● Task item
Stopping right after the line with "# one K atom", please reproduce the material below exactly from its first line.

● Provided records
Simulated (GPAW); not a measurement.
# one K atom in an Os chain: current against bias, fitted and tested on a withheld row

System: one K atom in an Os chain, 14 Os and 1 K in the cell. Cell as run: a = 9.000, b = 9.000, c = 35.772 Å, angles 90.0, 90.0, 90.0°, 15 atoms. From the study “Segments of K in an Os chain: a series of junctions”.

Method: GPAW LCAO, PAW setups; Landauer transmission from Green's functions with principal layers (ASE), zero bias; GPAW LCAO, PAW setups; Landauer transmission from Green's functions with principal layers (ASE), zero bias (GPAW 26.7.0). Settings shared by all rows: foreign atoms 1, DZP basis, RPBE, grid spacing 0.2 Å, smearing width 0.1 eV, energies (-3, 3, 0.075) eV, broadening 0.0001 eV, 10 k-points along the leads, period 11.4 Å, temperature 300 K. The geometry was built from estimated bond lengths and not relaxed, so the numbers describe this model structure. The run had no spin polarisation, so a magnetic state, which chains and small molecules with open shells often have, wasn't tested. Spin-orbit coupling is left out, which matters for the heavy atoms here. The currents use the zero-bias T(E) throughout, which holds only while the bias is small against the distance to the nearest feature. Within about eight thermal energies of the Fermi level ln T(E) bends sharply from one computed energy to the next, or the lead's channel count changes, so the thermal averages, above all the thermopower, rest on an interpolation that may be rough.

● Written solution
Simulated (GPAW); not a measurement.
# one K atom in an Os chain: current against bias, fitted and tested on a withheld row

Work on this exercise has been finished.